**Work instruction:**
For this exercise, return all the data exactly as it stands.

--- START ---
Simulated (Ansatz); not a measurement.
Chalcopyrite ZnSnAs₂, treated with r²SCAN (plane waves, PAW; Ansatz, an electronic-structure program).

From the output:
--- END ---

**Exercise answer:**
Simulated (Ansatz); not a measurement.
Chalcopyrite ZnSnAs₂, treated with r²SCAN (plane waves, PAW; Ansatz, an electronic-structure program).

From the output:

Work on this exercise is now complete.